● **TASK ITEM**:
Output each entry in full so that the result matches the data exactly.

BEGIN RECORD EXTRACTS

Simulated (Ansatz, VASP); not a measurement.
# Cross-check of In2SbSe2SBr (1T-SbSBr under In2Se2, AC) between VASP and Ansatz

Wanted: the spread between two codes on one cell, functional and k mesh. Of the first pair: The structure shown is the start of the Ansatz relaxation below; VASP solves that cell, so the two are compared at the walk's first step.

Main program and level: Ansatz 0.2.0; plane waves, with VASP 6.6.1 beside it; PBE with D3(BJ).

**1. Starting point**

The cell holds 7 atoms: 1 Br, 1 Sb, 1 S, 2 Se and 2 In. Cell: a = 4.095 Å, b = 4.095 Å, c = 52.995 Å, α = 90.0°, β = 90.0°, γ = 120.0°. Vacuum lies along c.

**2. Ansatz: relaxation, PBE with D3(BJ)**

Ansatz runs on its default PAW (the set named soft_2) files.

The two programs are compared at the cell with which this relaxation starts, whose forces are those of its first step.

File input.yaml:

END RECORD EXTRACTS

● **EXERCISE SOLUTION**:
Simulated (Ansatz, VASP); not a measurement.
# Cross-check of In2SbSe2SBr (1T-SbSBr under In2Se2, AC) between VASP and Ansatz

Wanted: the spread between two codes on one cell, functional and k mesh. Of the first pair: The structure shown is the start of the Ansatz relaxation below; VASP solves that cell, so the two are compared at the walk's first step.

Main program and level: Ansatz 0.2.0; plane waves, with VASP 6.6.1 beside it; PBE with D3(BJ).

**1. Starting point**

The cell holds 7 atoms: 1 Br, 1 Sb, 1 S, 2 Se and 2 In. Cell: a = 4.095 Å, b = 4.095 Å, c = 52.995 Å, α = 90.0°, β = 90.0°, γ = 120.0°. Vacuum lies along c.

**2. Ansatz: relaxation, PBE with D3(BJ)**

Ansatz runs on its default PAW (the set named soft_2) files.

The two programs are compared at the cell with which this relaxation starts, whose forces are those of its first step.

File input.yaml:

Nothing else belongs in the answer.